<<<<

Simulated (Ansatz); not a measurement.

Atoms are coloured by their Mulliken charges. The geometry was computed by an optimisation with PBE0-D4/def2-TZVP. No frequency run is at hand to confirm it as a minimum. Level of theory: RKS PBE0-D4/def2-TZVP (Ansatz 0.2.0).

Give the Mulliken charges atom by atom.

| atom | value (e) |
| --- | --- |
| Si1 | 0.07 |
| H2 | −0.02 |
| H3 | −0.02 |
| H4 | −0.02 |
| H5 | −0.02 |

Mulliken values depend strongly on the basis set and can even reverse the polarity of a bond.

>>>>

From the entries above, give again exactly the lines running from the line with "Si1 | 0.07 |" to the line with "H5 | −0.02 |"; include both of those lines.

| Si1 | 0.07 |
| H2 | −0.02 |
| H3 | −0.02 |
| H4 | −0.02 |
| H5 | −0.02 |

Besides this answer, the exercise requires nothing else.